From the first line to the last, write out the material exactly.

---------------

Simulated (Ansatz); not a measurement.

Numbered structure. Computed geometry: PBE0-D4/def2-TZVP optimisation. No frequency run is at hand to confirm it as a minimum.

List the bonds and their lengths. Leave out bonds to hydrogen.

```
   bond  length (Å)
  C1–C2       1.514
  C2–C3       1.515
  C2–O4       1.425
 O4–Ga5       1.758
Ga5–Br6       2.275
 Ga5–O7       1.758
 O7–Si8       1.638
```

---------------

- **RESULT**:
Simulated (Ansatz); not a measurement.

Numbered structure. Computed geometry: PBE0-D4/def2-TZVP optimisation. No frequency run is at hand to confirm it as a minimum.

List the bonds and their lengths. Leave out bonds to hydrogen.

```
   bond  length (Å)
  C1–C2       1.514
  C2–C3       1.515
  C2–O4       1.425
 O4–Ga5       1.758
Ga5–Br6       2.275
 Ga5–O7       1.758
 O7–Si8       1.638
```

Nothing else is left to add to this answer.